WORK REQUEST
Whatever the records say, repeat them exactly as given.

LISTED RECORDS
════════════════════
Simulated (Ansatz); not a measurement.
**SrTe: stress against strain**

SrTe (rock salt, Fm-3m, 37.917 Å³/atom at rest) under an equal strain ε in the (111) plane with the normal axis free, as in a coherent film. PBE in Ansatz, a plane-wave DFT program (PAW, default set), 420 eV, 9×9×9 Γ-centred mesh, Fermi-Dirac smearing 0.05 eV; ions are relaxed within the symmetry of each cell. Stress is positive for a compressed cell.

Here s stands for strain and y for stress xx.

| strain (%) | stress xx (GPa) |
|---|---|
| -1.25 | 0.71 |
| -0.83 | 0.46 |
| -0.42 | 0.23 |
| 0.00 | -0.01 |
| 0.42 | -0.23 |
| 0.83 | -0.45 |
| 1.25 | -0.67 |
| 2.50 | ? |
════════════════════

EXERCISE SOLUTION
Simulated (Ansatz); not a measurement.
**SrTe: stress against strain**

SrTe (rock salt, Fm-3m, 37.917 Å³/atom at rest) under an equal strain ε in the (111) plane with the normal axis free, as in a coherent film. PBE in Ansatz, a plane-wave DFT program (PAW, default set), 420 eV, 9×9×9 Γ-centred mesh, Fermi-Dirac smearing 0.05 eV; ions are relaxed within the symmetry of each cell. Stress is positive for a compressed cell.

Here s stands for strain and y for stress xx.

| strain (%) | stress xx (GPa) |
|---|---|
| -1.25 | 0.71 |
| -0.83 | 0.46 |
| -0.42 | 0.23 |
| 0.00 | -0.01 |
| 0.42 | -0.23 |
| 0.83 | -0.45 |
| 1.25 | -0.67 |
| 2.50 | ? |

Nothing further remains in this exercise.